_Work order_: Look below for the line holding "Result: Third-order Birch–Murnaghan: P" and the line holding "The workflow started". Repeat those two and everything between, exactly.

_Excerpted data_:
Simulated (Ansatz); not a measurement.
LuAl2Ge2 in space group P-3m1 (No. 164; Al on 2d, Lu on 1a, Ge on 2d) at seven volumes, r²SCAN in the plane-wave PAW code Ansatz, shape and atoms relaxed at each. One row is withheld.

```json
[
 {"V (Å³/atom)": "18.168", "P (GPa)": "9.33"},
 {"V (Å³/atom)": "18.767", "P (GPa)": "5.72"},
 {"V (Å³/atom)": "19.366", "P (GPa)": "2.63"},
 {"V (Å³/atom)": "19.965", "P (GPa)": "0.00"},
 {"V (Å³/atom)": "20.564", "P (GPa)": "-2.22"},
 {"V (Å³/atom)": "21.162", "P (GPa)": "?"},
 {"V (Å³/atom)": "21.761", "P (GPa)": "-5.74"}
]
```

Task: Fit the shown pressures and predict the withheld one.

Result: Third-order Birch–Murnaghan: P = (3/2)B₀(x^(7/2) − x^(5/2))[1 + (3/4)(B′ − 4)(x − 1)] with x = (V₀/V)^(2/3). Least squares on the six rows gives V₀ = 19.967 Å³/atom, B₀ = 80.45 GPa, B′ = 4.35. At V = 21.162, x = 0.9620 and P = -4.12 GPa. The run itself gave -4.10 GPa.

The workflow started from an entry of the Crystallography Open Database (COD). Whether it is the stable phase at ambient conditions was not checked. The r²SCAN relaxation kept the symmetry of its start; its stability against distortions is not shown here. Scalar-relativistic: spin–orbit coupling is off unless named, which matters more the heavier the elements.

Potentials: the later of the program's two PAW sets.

_Response area_:
Result: Third-order Birch–Murnaghan: P = (3/2)B₀(x^(7/2) − x^(5/2))[1 + (3/4)(B′ − 4)(x − 1)] with x = (V₀/V)^(2/3). Least squares on the six rows gives V₀ = 19.967 Å³/atom, B₀ = 80.45 GPa, B′ = 4.35. At V = 21.162, x = 0.9620 and P = -4.12 GPa. The run itself gave -4.10 GPa.

The workflow started from an entry of the Crystallography Open Database (COD). Whether it is the stable phase at ambient conditions was not checked. The r²SCAN relaxation kept the symmetry of its start; its stability against distortions is not shown here. Scalar-relativistic: spin–orbit coupling is off unless named, which matters more the heavier the elements.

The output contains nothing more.